▶ [Work instruction]: Output only the lines from the start of the entries through the line holding "0.000 | -1.000 |". Each line must match the original exactly.

▶ [Available data]:
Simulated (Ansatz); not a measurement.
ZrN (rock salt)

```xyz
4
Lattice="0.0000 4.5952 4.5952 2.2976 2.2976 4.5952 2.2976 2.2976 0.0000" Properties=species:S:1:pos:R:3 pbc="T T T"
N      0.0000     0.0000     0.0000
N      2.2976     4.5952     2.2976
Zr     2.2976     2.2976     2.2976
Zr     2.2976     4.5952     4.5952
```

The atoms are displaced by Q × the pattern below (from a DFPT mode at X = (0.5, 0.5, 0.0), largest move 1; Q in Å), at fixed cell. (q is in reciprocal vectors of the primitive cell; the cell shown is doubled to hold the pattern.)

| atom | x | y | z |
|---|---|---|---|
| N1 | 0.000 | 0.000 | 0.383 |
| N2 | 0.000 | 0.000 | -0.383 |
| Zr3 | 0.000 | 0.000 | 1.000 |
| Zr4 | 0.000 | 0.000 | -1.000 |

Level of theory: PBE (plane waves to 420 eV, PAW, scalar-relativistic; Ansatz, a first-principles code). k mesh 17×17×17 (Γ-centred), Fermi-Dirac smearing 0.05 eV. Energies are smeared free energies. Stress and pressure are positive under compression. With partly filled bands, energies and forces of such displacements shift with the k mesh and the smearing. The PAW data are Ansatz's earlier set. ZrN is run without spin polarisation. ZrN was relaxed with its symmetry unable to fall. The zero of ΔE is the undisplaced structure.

▶ [Task response]:
Simulated (Ansatz); not a measurement.
ZrN (rock salt)

```xyz
4
Lattice="0.0000 4.5952 4.5952 2.2976 2.2976 4.5952 2.2976 2.2976 0.0000" Properties=species:S:1:pos:R:3 pbc="T T T"
N      0.0000     0.0000     0.0000
N      2.2976     4.5952     2.2976
Zr     2.2976     2.2976     2.2976
Zr     2.2976     4.5952     4.5952
```

The atoms are displaced by Q × the pattern below (from a DFPT mode at X = (0.5, 0.5, 0.0), largest move 1; Q in Å), at fixed cell. (q is in reciprocal vectors of the primitive cell; the cell shown is doubled to hold the pattern.)

| atom | x | y | z |
|---|---|---|---|
| N1 | 0.000 | 0.000 | 0.383 |
| N2 | 0.000 | 0.000 | -0.383 |
| Zr3 | 0.000 | 0.000 | 1.000 |
| Zr4 | 0.000 | 0.000 | -1.000 |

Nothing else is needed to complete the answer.